*Work task*.
Reproduce the records below exactly, but only between the lines holding "## Tl2S (Carlinite): optical" and "The structure is", inclusive.

▼▼▼

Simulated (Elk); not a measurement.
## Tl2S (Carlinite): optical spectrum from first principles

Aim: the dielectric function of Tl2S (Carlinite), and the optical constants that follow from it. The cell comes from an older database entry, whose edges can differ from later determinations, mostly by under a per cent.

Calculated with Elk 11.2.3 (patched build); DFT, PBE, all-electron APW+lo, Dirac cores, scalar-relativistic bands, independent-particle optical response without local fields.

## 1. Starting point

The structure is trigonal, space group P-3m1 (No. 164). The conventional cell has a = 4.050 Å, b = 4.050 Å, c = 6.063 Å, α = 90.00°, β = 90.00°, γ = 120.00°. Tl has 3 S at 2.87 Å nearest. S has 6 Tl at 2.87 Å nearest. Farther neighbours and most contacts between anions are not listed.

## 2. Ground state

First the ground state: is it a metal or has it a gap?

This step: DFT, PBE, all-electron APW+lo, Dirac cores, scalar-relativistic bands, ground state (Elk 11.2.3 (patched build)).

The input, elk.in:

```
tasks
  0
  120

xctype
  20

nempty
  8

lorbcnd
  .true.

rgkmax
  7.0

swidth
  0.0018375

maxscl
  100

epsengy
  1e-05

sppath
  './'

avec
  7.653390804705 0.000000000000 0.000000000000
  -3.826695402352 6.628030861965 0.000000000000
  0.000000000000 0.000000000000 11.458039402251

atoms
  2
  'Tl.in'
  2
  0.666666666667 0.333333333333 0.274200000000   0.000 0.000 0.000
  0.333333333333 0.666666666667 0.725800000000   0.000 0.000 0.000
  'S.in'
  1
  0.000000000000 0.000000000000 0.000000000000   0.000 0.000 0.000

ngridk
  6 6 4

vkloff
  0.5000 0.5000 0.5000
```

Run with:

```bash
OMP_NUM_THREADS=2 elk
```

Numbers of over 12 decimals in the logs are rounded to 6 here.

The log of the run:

▲▲▲

*Exercise answer*.
## Tl2S (Carlinite): optical spectrum from first principles

Aim: the dielectric function of Tl2S (Carlinite), and the optical constants that follow from it. The cell comes from an older database entry, whose edges can differ from later determinations, mostly by under a per cent.

Calculated with Elk 11.2.3 (patched build); DFT, PBE, all-electron APW+lo, Dirac cores, scalar-relativistic bands, independent-particle optical response without local fields.

## 1. Starting point

The structure is trigonal, space group P-3m1 (No. 164). The conventional cell has a = 4.050 Å, b = 4.050 Å, c = 6.063 Å, α = 90.00°, β = 90.00°, γ = 120.00°. Tl has 3 S at 2.87 Å nearest. S has 6 Tl at 2.87 Å nearest. Farther neighbours and most contacts between anions are not listed.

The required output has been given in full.